**WORK INSTRUCTION**
Repeat each entry below exactly as it stands.

*** Opening of GIVEN INFORMATION ***

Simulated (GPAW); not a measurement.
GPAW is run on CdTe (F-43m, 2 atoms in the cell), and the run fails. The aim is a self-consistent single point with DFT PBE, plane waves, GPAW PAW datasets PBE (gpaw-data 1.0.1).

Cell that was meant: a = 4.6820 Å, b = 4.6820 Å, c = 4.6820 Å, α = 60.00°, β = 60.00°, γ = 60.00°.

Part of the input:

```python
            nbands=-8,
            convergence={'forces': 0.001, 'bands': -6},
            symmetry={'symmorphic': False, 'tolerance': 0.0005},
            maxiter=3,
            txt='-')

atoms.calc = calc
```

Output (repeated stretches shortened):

*** Close of GIVEN INFORMATION ***

**TASK RESPONSE**
Simulated (GPAW); not a measurement.
GPAW is run on CdTe (F-43m, 2 atoms in the cell), and the run fails. The aim is a self-consistent single point with DFT PBE, plane waves, GPAW PAW datasets PBE (gpaw-data 1.0.1).

Cell that was meant: a = 4.6820 Å, b = 4.6820 Å, c = 4.6820 Å, α = 60.00°, β = 60.00°, γ = 60.00°.

Part of the input:

```python
            nbands=-8,
            convergence={'forces': 0.001, 'bands': -6},
            symmetry={'symmorphic': False, 'tolerance': 0.0005},
            maxiter=3,
            txt='-')

atoms.calc = calc
```

Output (repeated stretches shortened):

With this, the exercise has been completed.